------------------------------------------------------------

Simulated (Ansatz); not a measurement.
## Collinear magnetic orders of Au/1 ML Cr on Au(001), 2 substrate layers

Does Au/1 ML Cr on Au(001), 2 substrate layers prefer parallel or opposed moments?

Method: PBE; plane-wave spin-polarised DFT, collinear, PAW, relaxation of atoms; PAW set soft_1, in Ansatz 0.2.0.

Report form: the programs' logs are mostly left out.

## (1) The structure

------------------------------------------------------------

• Work item: The complete material must be repeated exactly.

• Written answer:
Simulated (Ansatz); not a measurement.
## Collinear magnetic orders of Au/1 ML Cr on Au(001), 2 substrate layers

Does Au/1 ML Cr on Au(001), 2 substrate layers prefer parallel or opposed moments?

Method: PBE; plane-wave spin-polarised DFT, collinear, PAW, relaxation of atoms; PAW set soft_1, in Ansatz 0.2.0.

Report form: the programs' logs are mostly left out.

## (1) The structure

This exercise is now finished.